Restate word for word the lines that begin the listing and end with the line holding "520 | 420 |".

════════════════

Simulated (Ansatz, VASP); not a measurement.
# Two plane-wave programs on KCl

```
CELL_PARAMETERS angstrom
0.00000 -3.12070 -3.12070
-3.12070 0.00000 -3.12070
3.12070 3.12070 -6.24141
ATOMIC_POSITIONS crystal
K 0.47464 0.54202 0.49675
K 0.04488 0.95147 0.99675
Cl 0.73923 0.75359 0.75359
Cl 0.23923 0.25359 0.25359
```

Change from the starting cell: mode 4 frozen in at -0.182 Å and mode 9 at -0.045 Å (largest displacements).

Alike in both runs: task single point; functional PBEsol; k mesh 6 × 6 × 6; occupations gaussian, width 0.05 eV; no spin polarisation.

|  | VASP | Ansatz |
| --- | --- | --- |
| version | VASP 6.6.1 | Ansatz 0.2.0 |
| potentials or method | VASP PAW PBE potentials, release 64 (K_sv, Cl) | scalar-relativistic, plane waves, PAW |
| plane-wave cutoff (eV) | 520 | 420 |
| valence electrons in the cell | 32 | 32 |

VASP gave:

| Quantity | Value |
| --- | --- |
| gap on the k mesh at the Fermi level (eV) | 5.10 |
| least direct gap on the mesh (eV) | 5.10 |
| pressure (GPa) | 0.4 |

════════════════

**Reply:**
Simulated (Ansatz, VASP); not a measurement.
# Two plane-wave programs on KCl

```
CELL_PARAMETERS angstrom
0.00000 -3.12070 -3.12070
-3.12070 0.00000 -3.12070
3.12070 3.12070 -6.24141
ATOMIC_POSITIONS crystal
K 0.47464 0.54202 0.49675
K 0.04488 0.95147 0.99675
Cl 0.73923 0.75359 0.75359
Cl 0.23923 0.25359 0.25359
```

Change from the starting cell: mode 4 frozen in at -0.182 Å and mode 9 at -0.045 Å (largest displacements).

Alike in both runs: task single point; functional PBEsol; k mesh 6 × 6 × 6; occupations gaussian, width 0.05 eV; no spin polarisation.

|  | VASP | Ansatz |
| --- | --- | --- |
| version | VASP 6.6.1 | Ansatz 0.2.0 |
| potentials or method | VASP PAW PBE potentials, release 64 (K_sv, Cl) | scalar-relativistic, plane waves, PAW |
| plane-wave cutoff (eV) | 520 | 420 |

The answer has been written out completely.